**Activity**
Here is the task for the records below: repeat exactly the lines from the one with "These are results" to the one with "the atoms go?", both included, and nothing else.

**Record extracts**
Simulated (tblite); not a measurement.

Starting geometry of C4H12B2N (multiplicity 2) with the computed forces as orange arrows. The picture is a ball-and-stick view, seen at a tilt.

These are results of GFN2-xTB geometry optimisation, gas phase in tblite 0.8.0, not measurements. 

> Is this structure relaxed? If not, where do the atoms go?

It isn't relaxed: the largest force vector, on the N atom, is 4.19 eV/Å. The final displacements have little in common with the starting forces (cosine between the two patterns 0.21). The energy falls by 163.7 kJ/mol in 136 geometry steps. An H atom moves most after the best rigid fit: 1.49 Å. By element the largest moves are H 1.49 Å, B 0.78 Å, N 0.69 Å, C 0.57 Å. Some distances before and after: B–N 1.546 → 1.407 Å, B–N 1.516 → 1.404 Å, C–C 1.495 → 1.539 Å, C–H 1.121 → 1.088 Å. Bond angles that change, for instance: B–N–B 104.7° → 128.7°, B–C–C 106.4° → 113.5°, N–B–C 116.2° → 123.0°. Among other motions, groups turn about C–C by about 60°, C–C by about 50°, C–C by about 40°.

**Problem solution**
These are results of GFN2-xTB geometry optimisation, gas phase in tblite 0.8.0, not measurements. 

> Is this structure relaxed? If not, where do the atoms go?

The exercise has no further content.